### Data records
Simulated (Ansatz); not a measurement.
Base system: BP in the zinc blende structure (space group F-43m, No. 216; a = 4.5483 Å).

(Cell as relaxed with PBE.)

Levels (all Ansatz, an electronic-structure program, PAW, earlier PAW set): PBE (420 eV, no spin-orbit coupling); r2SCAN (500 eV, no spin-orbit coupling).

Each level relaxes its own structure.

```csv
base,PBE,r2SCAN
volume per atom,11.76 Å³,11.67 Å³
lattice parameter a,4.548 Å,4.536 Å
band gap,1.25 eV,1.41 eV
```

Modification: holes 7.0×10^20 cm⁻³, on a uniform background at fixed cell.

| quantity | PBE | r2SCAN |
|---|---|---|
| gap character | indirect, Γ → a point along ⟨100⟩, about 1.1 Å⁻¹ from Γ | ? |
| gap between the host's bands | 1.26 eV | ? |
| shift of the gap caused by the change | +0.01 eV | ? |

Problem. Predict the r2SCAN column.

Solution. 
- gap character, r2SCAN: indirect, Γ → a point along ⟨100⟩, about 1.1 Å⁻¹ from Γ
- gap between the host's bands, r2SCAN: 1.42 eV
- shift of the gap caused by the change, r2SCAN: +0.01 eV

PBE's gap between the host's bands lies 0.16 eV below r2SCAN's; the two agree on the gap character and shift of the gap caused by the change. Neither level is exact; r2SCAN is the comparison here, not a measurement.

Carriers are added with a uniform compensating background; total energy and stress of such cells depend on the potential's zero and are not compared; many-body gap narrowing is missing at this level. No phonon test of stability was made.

### Brief
Output the first line of the entries above and every line after it, exactly as written, ending with the line that contains "change | +0.01 eV | ? |".

### Written solution
Simulated (Ansatz); not a measurement.
Base system: BP in the zinc blende structure (space group F-43m, No. 216; a = 4.5483 Å).

(Cell as relaxed with PBE.)

Levels (all Ansatz, an electronic-structure program, PAW, earlier PAW set): PBE (420 eV, no spin-orbit coupling); r2SCAN (500 eV, no spin-orbit coupling).

Each level relaxes its own structure.

```csv
base,PBE,r2SCAN
volume per atom,11.76 Å³,11.67 Å³
lattice parameter a,4.548 Å,4.536 Å
band gap,1.25 eV,1.41 eV
```

Modification: holes 7.0×10^20 cm⁻³, on a uniform background at fixed cell.

| quantity | PBE | r2SCAN |
|---|---|---|
| gap character | indirect, Γ → a point along ⟨100⟩, about 1.1 Å⁻¹ from Γ | ? |
| gap between the host's bands | 1.26 eV | ? |
| shift of the gap caused by the change | +0.01 eV | ? |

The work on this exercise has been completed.